*-*-*

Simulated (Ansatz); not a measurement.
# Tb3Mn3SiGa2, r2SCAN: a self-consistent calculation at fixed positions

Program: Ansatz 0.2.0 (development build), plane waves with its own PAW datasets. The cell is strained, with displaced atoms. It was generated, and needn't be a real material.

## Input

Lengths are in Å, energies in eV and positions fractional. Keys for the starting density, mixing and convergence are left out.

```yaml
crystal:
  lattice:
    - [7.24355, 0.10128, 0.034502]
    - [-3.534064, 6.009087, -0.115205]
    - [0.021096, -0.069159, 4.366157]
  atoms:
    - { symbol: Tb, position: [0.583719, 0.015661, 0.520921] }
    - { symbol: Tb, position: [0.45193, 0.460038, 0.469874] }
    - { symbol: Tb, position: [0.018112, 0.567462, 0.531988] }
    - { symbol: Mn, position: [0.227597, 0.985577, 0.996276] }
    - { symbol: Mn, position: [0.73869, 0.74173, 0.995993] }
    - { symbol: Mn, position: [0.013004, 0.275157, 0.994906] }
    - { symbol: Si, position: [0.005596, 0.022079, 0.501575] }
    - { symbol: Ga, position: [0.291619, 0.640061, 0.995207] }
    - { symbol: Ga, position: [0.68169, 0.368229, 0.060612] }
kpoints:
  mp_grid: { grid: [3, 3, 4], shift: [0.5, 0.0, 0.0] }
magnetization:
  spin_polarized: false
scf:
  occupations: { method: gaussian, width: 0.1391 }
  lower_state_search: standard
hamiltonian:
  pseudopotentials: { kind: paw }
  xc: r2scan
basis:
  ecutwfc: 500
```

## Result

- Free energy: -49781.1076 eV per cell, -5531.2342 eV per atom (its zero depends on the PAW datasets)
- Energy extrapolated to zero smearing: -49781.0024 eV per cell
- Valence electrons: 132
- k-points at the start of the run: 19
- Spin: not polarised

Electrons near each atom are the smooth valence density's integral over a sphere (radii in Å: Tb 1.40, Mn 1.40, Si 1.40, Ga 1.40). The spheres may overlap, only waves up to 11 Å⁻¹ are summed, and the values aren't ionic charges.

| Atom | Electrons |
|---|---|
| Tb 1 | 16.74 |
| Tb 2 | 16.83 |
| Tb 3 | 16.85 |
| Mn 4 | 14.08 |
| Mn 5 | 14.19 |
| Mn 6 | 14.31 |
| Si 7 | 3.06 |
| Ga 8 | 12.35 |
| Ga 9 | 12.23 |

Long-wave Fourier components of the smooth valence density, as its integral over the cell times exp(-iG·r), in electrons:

*-*-*

## ACTION ITEM
Each line between the start of the listing above and the line containing "9 | 12.23 |", with both ends counted, is to be set down unchanged.

## TASK ANSWER
Simulated (Ansatz); not a measurement.
# Tb3Mn3SiGa2, r2SCAN: a self-consistent calculation at fixed positions

Program: Ansatz 0.2.0 (development build), plane waves with its own PAW datasets. The cell is strained, with displaced atoms. It was generated, and needn't be a real material.

## Input

Lengths are in Å, energies in eV and positions fractional. Keys for the starting density, mixing and convergence are left out.

```yaml
crystal:
  lattice:
    - [7.24355, 0.10128, 0.034502]
    - [-3.534064, 6.009087, -0.115205]
    - [0.021096, -0.069159, 4.366157]
  atoms:
    - { symbol: Tb, position: [0.583719, 0.015661, 0.520921] }
    - { symbol: Tb, position: [0.45193, 0.460038, 0.469874] }
    - { symbol: Tb, position: [0.018112, 0.567462, 0.531988] }
    - { symbol: Mn, position: [0.227597, 0.985577, 0.996276] }
    - { symbol: Mn, position: [0.73869, 0.74173, 0.995993] }
    - { symbol: Mn, position: [0.013004, 0.275157, 0.994906] }
    - { symbol: Si, position: [0.005596, 0.022079, 0.501575] }
    - { symbol: Ga, position: [0.291619, 0.640061, 0.995207] }
    - { symbol: Ga, position: [0.68169, 0.368229, 0.060612] }
kpoints:
  mp_grid: { grid: [3, 3, 4], shift: [0.5, 0.0, 0.0] }
magnetization:
  spin_polarized: false
scf:
  occupations: { method: gaussian, width: 0.1391 }
  lower_state_search: standard
hamiltonian:
  pseudopotentials: { kind: paw }
  xc: r2scan
basis:
  ecutwfc: 500
```

## Result

- Free energy: -49781.1076 eV per cell, -5531.2342 eV per atom (its zero depends on the PAW datasets)
- Energy extrapolated to zero smearing: -49781.0024 eV per cell
- Valence electrons: 132
- k-points at the start of the run: 19
- Spin: not polarised

Electrons near each atom are the smooth valence density's integral over a sphere (radii in Å: Tb 1.40, Mn 1.40, Si 1.40, Ga 1.40). The spheres may overlap, only waves up to 11 Å⁻¹ are summed, and the values aren't ionic charges.

| Atom | Electrons |
|---|---|
| Tb 1 | 16.74 |
| Tb 2 | 16.83 |
| Tb 3 | 16.85 |
| Mn 4 | 14.08 |
| Mn 5 | 14.19 |
| Mn 6 | 14.31 |
| Si 7 | 3.06 |
| Ga 8 | 12.35 |
| Ga 9 | 12.23 |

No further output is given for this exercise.